### Dataset extract ###
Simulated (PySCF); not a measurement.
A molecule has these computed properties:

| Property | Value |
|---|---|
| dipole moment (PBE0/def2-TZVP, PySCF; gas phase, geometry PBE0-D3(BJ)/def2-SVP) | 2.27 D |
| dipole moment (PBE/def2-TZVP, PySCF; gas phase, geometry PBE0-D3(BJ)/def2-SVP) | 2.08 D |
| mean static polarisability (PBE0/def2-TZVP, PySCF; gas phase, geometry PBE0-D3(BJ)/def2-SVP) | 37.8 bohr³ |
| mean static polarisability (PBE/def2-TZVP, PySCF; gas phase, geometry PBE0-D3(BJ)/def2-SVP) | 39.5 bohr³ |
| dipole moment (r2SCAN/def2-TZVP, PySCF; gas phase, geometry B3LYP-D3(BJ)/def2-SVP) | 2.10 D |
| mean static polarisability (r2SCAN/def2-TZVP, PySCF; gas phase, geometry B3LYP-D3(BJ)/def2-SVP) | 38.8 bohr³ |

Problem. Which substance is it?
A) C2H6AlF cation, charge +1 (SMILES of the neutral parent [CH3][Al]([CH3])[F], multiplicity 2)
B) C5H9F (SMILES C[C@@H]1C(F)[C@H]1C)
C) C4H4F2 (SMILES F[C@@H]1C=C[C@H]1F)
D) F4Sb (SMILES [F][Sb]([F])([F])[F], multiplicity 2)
###

**Action item**
The listing above must be written out again in its entirety, exactly as given.

**Problem solution**
Simulated (PySCF); not a measurement.
A molecule has these computed properties:

| Property | Value |
|---|---|
| dipole moment (PBE0/def2-TZVP, PySCF; gas phase, geometry PBE0-D3(BJ)/def2-SVP) | 2.27 D |
| dipole moment (PBE/def2-TZVP, PySCF; gas phase, geometry PBE0-D3(BJ)/def2-SVP) | 2.08 D |
| mean static polarisability (PBE0/def2-TZVP, PySCF; gas phase, geometry PBE0-D3(BJ)/def2-SVP) | 37.8 bohr³ |
| mean static polarisability (PBE/def2-TZVP, PySCF; gas phase, geometry PBE0-D3(BJ)/def2-SVP) | 39.5 bohr³ |
| dipole moment (r2SCAN/def2-TZVP, PySCF; gas phase, geometry B3LYP-D3(BJ)/def2-SVP) | 2.10 D |
| mean static polarisability (r2SCAN/def2-TZVP, PySCF; gas phase, geometry B3LYP-D3(BJ)/def2-SVP) | 38.8 bohr³ |

Problem. Which substance is it?
A) C2H6AlF cation, charge +1 (SMILES of the neutral parent [CH3][Al]([CH3])[F], multiplicity 2)
B) C5H9F (SMILES C[C@@H]1C(F)[C@H]1C)
C) C4H4F2 (SMILES F[C@@H]1C=C[C@H]1F)
D) F4Sb (SMILES [F][Sb]([F])([F])[F], multiplicity 2)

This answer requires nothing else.